■ REQUIRED ACTION: From the entries below, retype only the lines from the one with "3 stationary structures" through the one with "### Which is", exactly as written.

■ DATA FOR REVIEW:
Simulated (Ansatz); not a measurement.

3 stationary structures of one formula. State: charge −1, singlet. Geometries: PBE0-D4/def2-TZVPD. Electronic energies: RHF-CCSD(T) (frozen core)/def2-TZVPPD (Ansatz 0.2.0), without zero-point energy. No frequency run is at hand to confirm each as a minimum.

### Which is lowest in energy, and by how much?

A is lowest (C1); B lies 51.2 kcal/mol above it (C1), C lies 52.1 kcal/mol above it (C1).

■ ANSWER SPACE:
3 stationary structures of one formula. State: charge −1, singlet. Geometries: PBE0-D4/def2-TZVPD. Electronic energies: RHF-CCSD(T) (frozen core)/def2-TZVPPD (Ansatz 0.2.0), without zero-point energy. No frequency run is at hand to confirm each as a minimum.

### Which is lowest in energy, and by how much?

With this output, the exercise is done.